******************************

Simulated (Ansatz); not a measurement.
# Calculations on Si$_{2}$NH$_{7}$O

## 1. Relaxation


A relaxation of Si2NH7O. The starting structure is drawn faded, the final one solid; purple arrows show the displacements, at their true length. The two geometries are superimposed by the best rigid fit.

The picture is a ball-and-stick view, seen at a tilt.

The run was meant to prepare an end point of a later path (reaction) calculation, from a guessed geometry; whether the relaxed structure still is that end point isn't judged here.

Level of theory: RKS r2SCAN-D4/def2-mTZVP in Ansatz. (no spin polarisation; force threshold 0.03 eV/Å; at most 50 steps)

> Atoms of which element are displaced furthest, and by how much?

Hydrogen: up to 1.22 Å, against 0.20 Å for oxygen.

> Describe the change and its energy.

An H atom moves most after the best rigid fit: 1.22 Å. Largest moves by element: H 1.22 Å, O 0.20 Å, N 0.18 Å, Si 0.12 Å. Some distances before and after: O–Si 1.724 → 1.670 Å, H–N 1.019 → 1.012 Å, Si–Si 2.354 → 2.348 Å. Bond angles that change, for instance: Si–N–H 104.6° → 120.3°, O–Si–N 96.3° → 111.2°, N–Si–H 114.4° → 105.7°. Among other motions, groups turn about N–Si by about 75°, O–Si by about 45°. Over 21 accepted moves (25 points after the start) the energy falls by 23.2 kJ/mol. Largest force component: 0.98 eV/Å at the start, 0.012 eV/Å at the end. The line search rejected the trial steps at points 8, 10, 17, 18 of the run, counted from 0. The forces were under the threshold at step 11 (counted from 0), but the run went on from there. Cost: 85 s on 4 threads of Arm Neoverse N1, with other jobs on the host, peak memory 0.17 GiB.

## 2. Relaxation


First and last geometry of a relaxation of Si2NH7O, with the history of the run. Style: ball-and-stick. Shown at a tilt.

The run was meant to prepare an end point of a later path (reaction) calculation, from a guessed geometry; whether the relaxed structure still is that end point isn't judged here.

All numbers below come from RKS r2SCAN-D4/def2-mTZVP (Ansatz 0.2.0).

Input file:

******************************

*Action item*: From the entries above, return exactly the line containing "Level of theory: RKS", the line containing "and its energy.", and all lines between, and nothing else.

*Task response*:
Level of theory: RKS r2SCAN-D4/def2-mTZVP in Ansatz. (no spin polarisation; force threshold 0.03 eV/Å; at most 50 steps)

> Atoms of which element are displaced furthest, and by how much?

Hydrogen: up to 1.22 Å, against 0.20 Å for oxygen.

> Describe the change and its energy.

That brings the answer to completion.